────────────────────────────────────────
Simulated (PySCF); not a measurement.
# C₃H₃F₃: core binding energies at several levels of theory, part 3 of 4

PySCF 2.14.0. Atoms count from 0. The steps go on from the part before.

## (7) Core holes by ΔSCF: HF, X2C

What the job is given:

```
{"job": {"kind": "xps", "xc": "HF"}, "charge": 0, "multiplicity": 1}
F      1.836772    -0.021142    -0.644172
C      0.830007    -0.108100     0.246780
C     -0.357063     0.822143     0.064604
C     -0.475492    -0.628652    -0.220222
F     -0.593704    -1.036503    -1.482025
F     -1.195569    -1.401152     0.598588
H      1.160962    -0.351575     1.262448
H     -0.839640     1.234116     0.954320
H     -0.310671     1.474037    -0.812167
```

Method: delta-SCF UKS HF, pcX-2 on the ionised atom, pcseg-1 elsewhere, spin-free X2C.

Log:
────────────────────────────────────────

Your output must be the lines of the material above, from the first through the line that contains "Method: delta-SCF UKS", copied exactly. Include both endpoints and nothing else.

◆ Written answer ◆
Simulated (PySCF); not a measurement.
# C₃H₃F₃: core binding energies at several levels of theory, part 3 of 4

PySCF 2.14.0. Atoms count from 0. The steps go on from the part before.

## (7) Core holes by ΔSCF: HF, X2C

What the job is given:

```
{"job": {"kind": "xps", "xc": "HF"}, "charge": 0, "multiplicity": 1}
F      1.836772    -0.021142    -0.644172
C      0.830007    -0.108100     0.246780
C     -0.357063     0.822143     0.064604
C     -0.475492    -0.628652    -0.220222
F     -0.593704    -1.036503    -1.482025
F     -1.195569    -1.401152     0.598588
H      1.160962    -0.351575     1.262448
H     -0.839640     1.234116     0.954320
H     -0.310671     1.474037    -0.812167
```

Method: delta-SCF UKS HF, pcX-2 on the ionised atom, pcseg-1 elsewhere, spin-free X2C.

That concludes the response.